───

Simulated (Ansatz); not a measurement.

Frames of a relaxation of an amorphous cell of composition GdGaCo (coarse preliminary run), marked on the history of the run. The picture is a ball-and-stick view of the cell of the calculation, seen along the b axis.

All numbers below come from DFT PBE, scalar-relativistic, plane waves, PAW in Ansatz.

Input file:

───

Work instruction
Here the job is to transcribe the lines from the first line of the data through the line containing "All numbers below", inclusive, exactly and with nothing else.

Exercise solution
Simulated (Ansatz); not a measurement.

Frames of a relaxation of an amorphous cell of composition GdGaCo (coarse preliminary run), marked on the history of the run. The picture is a ball-and-stick view of the cell of the calculation, seen along the b axis.

All numbers below come from DFT PBE, scalar-relativistic, plane waves, PAW in Ansatz.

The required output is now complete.